◇ ◇ ◇ ◇
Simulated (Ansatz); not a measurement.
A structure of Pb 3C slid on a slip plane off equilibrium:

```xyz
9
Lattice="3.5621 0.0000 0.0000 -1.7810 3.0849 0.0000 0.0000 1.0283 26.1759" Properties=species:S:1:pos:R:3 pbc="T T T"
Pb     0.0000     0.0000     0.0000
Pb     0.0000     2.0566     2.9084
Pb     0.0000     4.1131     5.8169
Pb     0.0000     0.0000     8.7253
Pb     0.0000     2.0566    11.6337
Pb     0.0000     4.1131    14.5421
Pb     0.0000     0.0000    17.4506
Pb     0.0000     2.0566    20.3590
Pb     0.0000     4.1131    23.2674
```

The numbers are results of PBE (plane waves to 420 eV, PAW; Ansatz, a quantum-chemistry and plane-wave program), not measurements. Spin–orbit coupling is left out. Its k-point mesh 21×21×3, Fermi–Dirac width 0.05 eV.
◇ ◇ ◇ ◇

● **WORK INSTRUCTION**
Output each entry once again, exactly as shown above.

● **WRITTEN ANSWER**
Simulated (Ansatz); not a measurement.
A structure of Pb 3C slid on a slip plane off equilibrium:

```xyz
9
Lattice="3.5621 0.0000 0.0000 -1.7810 3.0849 0.0000 0.0000 1.0283 26.1759" Properties=species:S:1:pos:R:3 pbc="T T T"
Pb     0.0000     0.0000     0.0000
Pb     0.0000     2.0566     2.9084
Pb     0.0000     4.1131     5.8169
Pb     0.0000     0.0000     8.7253
Pb     0.0000     2.0566    11.6337
Pb     0.0000     4.1131    14.5421
Pb     0.0000     0.0000    17.4506
Pb     0.0000     2.0566    20.3590
Pb     0.0000     4.1131    23.2674
```

The numbers are results of PBE (plane waves to 420 eV, PAW; Ansatz, a quantum-chemistry and plane-wave program), not measurements. Spin–orbit coupling is left out. Its k-point mesh 21×21×3, Fermi–Dirac width 0.05 eV.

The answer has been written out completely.